> _Input data_:
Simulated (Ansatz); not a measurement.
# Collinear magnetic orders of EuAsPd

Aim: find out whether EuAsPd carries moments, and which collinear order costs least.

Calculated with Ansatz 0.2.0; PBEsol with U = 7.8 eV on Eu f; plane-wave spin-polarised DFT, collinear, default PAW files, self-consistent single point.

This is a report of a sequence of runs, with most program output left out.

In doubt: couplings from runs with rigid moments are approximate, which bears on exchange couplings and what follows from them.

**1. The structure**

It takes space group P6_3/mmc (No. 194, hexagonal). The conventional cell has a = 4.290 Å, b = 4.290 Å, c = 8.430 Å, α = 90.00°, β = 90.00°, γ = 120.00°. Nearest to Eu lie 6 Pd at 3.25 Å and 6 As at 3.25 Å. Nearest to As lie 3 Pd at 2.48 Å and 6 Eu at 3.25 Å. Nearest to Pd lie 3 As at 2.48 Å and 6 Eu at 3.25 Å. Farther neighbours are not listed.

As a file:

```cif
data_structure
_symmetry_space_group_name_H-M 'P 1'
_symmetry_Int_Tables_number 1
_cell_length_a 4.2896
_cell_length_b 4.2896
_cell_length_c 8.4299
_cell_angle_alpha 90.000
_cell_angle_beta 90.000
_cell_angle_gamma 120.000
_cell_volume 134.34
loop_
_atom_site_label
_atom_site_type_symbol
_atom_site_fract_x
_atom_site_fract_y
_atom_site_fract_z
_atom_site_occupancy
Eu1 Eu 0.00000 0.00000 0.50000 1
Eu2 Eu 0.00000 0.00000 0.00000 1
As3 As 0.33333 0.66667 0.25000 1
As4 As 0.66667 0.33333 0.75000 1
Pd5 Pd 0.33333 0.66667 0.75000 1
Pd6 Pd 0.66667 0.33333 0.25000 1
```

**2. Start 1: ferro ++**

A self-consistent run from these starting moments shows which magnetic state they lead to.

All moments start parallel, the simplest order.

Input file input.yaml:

> _Work item_: Give back the records above exactly, limited to the lines between the one holding "Aim: find out" and the one holding "This is a report", inclusive.

> _Exercise response_:
Aim: find out whether EuAsPd carries moments, and which collinear order costs least.

Calculated with Ansatz 0.2.0; PBEsol with U = 7.8 eV on Eu f; plane-wave spin-polarised DFT, collinear, default PAW files, self-consistent single point.

This is a report of a sequence of runs, with most program output left out.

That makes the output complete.